Work instruction: Would you retype all of these records exactly?

Material provided:
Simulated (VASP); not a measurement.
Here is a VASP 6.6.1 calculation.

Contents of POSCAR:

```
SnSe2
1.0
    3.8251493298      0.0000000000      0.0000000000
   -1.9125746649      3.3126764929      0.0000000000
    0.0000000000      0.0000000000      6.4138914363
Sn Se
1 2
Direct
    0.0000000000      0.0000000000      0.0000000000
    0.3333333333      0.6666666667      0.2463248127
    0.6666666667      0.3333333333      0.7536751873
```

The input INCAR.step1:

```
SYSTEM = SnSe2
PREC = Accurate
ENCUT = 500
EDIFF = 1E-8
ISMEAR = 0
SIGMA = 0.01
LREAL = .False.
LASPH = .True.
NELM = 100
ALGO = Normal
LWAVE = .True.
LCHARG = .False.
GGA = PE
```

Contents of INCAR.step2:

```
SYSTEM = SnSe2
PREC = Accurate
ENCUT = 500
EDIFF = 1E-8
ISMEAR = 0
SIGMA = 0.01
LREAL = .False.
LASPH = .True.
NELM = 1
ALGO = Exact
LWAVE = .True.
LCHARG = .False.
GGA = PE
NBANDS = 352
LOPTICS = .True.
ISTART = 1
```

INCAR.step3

Response area:
Simulated (VASP); not a measurement.
Here is a VASP 6.6.1 calculation.

Contents of POSCAR:

```
SnSe2
1.0
    3.8251493298      0.0000000000      0.0000000000
   -1.9125746649      3.3126764929      0.0000000000
    0.0000000000      0.0000000000      6.4138914363
Sn Se
1 2
Direct
    0.0000000000      0.0000000000      0.0000000000
    0.3333333333      0.6666666667      0.2463248127
    0.6666666667      0.3333333333      0.7536751873
```

The input INCAR.step1:

```
SYSTEM = SnSe2
PREC = Accurate
ENCUT = 500
EDIFF = 1E-8
ISMEAR = 0
SIGMA = 0.01
LREAL = .False.
LASPH = .True.
NELM = 100
ALGO = Normal
LWAVE = .True.
LCHARG = .False.
GGA = PE
```

Contents of INCAR.step2:

```
SYSTEM = SnSe2
PREC = Accurate
ENCUT = 500
EDIFF = 1E-8
ISMEAR = 0
SIGMA = 0.01
LREAL = .False.
LASPH = .True.
NELM = 1
ALGO = Exact
LWAVE = .True.
LCHARG = .False.
GGA = PE
NBANDS = 352
LOPTICS = .True.
ISTART = 1
```

INCAR.step3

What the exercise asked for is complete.